» Given records
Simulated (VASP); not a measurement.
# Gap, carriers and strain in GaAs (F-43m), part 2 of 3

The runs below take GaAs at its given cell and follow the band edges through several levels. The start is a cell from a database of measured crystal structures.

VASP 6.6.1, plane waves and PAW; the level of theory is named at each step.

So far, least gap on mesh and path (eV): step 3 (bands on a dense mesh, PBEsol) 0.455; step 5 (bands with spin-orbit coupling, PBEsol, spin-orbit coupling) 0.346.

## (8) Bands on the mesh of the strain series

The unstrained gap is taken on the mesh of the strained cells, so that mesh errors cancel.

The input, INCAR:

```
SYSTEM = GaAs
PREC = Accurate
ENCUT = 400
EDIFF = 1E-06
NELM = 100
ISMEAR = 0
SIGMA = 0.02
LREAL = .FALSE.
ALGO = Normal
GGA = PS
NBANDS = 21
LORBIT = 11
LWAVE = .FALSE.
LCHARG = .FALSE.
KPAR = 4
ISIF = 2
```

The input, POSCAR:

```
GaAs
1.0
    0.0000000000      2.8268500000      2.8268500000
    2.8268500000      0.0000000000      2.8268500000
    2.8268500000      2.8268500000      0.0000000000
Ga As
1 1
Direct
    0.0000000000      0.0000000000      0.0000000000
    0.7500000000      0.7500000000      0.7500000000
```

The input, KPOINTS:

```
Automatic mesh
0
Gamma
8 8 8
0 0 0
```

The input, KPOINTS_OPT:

» Required action
Copy out all of the data exactly, leaving nothing out.

» Your response
Simulated (VASP); not a measurement.
# Gap, carriers and strain in GaAs (F-43m), part 2 of 3

The runs below take GaAs at its given cell and follow the band edges through several levels. The start is a cell from a database of measured crystal structures.

VASP 6.6.1, plane waves and PAW; the level of theory is named at each step.

So far, least gap on mesh and path (eV): step 3 (bands on a dense mesh, PBEsol) 0.455; step 5 (bands with spin-orbit coupling, PBEsol, spin-orbit coupling) 0.346.

## (8) Bands on the mesh of the strain series

The unstrained gap is taken on the mesh of the strained cells, so that mesh errors cancel.

The input, INCAR:

```
SYSTEM = GaAs
PREC = Accurate
ENCUT = 400
EDIFF = 1E-06
NELM = 100
ISMEAR = 0
SIGMA = 0.02
LREAL = .FALSE.
ALGO = Normal
GGA = PS
NBANDS = 21
LORBIT = 11
LWAVE = .FALSE.
LCHARG = .FALSE.
KPAR = 4
ISIF = 2
```

The input, POSCAR:

```
GaAs
1.0
    0.0000000000      2.8268500000      2.8268500000
    2.8268500000      0.0000000000      2.8268500000
    2.8268500000      2.8268500000      0.0000000000
Ga As
1 1
Direct
    0.0000000000      0.0000000000      0.0000000000
    0.7500000000      0.7500000000      0.7500000000
```

The input, KPOINTS:

```
Automatic mesh
0
Gamma
8 8 8
0 0 0
```

The input, KPOINTS_OPT:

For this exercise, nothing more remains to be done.